Data under study
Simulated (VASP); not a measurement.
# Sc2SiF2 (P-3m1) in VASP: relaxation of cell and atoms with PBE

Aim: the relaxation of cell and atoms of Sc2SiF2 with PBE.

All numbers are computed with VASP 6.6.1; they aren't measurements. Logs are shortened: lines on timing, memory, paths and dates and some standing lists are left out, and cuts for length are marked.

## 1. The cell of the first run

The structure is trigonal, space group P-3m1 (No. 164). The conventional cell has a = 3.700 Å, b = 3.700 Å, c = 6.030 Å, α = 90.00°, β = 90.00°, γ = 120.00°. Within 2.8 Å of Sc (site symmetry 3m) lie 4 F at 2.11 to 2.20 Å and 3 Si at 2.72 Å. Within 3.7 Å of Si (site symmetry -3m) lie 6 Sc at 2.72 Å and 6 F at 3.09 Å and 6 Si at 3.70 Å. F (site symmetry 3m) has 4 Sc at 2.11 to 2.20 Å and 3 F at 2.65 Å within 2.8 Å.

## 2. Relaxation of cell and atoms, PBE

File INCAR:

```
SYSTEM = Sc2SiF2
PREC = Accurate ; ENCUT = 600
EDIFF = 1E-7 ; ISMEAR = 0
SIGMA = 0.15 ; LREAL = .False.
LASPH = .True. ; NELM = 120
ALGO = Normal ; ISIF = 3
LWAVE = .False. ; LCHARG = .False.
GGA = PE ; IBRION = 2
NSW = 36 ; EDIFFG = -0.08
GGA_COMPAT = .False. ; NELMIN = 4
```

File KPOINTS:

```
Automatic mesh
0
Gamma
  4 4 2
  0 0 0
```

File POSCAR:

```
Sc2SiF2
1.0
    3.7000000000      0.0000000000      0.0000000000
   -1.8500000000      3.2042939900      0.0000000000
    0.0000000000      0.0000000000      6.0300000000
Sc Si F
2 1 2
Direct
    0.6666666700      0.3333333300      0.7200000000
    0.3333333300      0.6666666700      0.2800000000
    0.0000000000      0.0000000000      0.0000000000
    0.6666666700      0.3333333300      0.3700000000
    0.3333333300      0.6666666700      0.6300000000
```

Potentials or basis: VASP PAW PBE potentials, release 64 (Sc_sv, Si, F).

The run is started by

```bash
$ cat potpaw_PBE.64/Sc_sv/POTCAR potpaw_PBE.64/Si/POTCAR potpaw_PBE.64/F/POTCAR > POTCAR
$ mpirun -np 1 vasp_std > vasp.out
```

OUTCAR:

Work item
Reproduce the listing above exactly as far as the line with "## 1. The cell of the first run", that line included.

Task output
Simulated (VASP); not a measurement.
# Sc2SiF2 (P-3m1) in VASP: relaxation of cell and atoms with PBE

Aim: the relaxation of cell and atoms of Sc2SiF2 with PBE.

All numbers are computed with VASP 6.6.1; they aren't measurements. Logs are shortened: lines on timing, memory, paths and dates and some standing lists are left out, and cuts for length are marked.

## 1. The cell of the first run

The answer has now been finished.